» Required action
Begin with the first line of the entries below and reproduce each line exactly, ending with the line that holds "VASP 6.6.1, plane".

» Records supplied
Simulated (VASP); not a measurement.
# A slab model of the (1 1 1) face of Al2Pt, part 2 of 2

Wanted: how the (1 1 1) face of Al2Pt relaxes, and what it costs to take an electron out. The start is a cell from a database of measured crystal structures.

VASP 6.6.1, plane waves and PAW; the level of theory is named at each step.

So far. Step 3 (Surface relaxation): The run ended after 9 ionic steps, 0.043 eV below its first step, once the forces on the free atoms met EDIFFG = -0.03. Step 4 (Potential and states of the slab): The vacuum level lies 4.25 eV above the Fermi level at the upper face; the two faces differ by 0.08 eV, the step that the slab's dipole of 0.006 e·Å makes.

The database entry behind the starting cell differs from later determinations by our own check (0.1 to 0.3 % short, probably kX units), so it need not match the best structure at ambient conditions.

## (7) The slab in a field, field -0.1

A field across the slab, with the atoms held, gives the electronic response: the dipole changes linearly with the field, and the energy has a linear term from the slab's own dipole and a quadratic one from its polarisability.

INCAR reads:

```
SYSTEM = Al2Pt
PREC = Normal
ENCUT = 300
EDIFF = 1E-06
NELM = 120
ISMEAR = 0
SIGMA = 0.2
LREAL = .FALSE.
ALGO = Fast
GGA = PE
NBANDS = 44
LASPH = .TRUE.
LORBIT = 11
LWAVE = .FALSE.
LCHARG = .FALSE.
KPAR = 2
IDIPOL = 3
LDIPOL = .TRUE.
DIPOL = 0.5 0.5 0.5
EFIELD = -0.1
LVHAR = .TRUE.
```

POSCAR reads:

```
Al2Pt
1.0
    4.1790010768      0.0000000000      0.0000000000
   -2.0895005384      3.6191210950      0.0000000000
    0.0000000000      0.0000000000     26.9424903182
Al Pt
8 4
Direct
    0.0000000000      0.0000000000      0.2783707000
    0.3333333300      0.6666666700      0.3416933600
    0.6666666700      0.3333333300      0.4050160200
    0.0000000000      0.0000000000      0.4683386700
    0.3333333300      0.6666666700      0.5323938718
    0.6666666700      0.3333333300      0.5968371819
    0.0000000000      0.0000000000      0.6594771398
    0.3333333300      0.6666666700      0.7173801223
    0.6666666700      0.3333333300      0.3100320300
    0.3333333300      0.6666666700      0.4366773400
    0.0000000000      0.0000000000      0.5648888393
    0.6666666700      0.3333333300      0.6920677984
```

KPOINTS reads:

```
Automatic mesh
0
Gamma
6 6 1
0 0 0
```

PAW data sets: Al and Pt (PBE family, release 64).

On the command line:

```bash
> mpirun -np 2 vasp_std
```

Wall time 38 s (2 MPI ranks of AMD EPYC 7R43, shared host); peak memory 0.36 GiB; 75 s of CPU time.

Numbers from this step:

» Solution
Simulated (VASP); not a measurement.
# A slab model of the (1 1 1) face of Al2Pt, part 2 of 2

Wanted: how the (1 1 1) face of Al2Pt relaxes, and what it costs to take an electron out. The start is a cell from a database of measured crystal structures.

VASP 6.6.1, plane waves and PAW; the level of theory is named at each step.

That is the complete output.